> Work task
Reproduce the entries from their first line up to and including the line with "Program: Ansatz 0.2.0.". Leave out everything after it.

> Data excerpts
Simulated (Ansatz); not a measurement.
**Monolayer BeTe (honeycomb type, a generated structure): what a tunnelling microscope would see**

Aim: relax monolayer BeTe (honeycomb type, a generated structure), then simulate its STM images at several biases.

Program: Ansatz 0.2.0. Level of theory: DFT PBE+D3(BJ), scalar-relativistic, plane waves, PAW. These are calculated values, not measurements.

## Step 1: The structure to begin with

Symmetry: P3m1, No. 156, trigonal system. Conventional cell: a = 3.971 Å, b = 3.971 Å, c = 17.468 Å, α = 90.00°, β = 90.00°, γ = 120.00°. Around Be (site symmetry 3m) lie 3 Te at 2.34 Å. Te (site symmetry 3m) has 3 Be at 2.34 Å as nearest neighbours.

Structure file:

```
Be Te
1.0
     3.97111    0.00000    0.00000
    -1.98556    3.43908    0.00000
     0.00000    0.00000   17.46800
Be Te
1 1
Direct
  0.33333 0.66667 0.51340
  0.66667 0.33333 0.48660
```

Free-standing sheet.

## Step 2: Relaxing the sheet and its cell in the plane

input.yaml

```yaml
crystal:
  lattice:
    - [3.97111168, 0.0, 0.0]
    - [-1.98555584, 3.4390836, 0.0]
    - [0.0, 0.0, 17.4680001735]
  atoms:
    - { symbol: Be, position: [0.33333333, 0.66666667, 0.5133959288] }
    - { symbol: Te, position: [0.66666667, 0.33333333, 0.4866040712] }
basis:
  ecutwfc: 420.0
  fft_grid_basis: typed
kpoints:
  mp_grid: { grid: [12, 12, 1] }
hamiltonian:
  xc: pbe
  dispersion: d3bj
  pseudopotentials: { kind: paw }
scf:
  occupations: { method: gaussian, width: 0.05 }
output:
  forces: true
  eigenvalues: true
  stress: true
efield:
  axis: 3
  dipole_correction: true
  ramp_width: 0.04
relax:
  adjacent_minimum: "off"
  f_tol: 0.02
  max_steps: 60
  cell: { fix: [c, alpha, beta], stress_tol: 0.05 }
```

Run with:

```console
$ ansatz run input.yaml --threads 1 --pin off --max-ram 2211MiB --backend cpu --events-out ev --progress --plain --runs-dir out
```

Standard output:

> Task solution
Simulated (Ansatz); not a measurement.
**Monolayer BeTe (honeycomb type, a generated structure): what a tunnelling microscope would see**

Aim: relax monolayer BeTe (honeycomb type, a generated structure), then simulate its STM images at several biases.

Program: Ansatz 0.2.0. Level of theory: DFT PBE+D3(BJ), scalar-relativistic, plane waves, PAW. These are calculated values, not measurements.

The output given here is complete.